§ Data supplied:
- - - - -

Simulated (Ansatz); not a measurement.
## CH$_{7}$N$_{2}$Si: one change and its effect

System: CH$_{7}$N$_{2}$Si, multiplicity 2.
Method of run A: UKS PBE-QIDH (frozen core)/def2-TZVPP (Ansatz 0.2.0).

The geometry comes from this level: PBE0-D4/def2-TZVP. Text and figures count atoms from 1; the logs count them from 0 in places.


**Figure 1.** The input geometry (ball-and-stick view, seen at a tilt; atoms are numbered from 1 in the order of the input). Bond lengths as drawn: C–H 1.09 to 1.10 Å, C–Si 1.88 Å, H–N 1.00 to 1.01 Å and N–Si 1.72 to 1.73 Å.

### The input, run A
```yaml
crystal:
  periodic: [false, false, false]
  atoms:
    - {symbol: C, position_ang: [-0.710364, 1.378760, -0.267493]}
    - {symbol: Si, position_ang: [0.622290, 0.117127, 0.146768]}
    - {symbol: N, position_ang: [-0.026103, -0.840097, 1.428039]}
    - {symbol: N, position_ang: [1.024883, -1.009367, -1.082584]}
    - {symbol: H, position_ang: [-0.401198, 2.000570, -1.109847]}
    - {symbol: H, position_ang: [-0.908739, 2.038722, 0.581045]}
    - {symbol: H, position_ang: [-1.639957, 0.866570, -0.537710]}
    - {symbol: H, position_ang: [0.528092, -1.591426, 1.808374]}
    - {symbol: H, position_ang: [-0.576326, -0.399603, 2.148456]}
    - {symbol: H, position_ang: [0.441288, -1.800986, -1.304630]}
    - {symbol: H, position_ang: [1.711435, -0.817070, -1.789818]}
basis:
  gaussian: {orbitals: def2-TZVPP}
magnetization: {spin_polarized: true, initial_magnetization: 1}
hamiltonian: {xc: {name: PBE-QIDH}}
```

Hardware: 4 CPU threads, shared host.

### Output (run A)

- - - - -

Set down, word for word, each line from the top of the records above through the line with "The geometry comes".

§ Solution:
Simulated (Ansatz); not a measurement.
## CH$_{7}$N$_{2}$Si: one change and its effect

System: CH$_{7}$N$_{2}$Si, multiplicity 2.
Method of run A: UKS PBE-QIDH (frozen core)/def2-TZVPP (Ansatz 0.2.0).

The geometry comes from this level: PBE0-D4/def2-TZVP. Text and figures count atoms from 1; the logs count them from 0 in places.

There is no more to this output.